INFORMATION:
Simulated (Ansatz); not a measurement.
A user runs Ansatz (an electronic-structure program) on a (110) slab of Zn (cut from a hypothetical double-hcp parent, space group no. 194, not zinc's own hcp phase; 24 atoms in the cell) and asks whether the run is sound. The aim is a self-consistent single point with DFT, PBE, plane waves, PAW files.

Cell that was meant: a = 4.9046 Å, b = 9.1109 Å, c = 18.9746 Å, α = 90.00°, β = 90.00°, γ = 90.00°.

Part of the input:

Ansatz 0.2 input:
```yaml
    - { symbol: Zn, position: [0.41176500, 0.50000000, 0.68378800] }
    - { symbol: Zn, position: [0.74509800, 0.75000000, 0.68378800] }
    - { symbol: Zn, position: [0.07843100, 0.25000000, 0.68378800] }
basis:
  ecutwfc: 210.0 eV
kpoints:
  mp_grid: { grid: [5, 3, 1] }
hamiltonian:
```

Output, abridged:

WORK ITEM:
Print the full listing again, word for word.

ANSWER SPACE:
Simulated (Ansatz); not a measurement.
A user runs Ansatz (an electronic-structure program) on a (110) slab of Zn (cut from a hypothetical double-hcp parent, space group no. 194, not zinc's own hcp phase; 24 atoms in the cell) and asks whether the run is sound. The aim is a self-consistent single point with DFT, PBE, plane waves, PAW files.

Cell that was meant: a = 4.9046 Å, b = 9.1109 Å, c = 18.9746 Å, α = 90.00°, β = 90.00°, γ = 90.00°.

Part of the input:

Ansatz 0.2 input:
```yaml
    - { symbol: Zn, position: [0.41176500, 0.50000000, 0.68378800] }
    - { symbol: Zn, position: [0.74509800, 0.75000000, 0.68378800] }
    - { symbol: Zn, position: [0.07843100, 0.25000000, 0.68378800] }
basis:
  ecutwfc: 210.0 eV
kpoints:
  mp_grid: { grid: [5, 3, 1] }
hamiltonian:
```

Output, abridged:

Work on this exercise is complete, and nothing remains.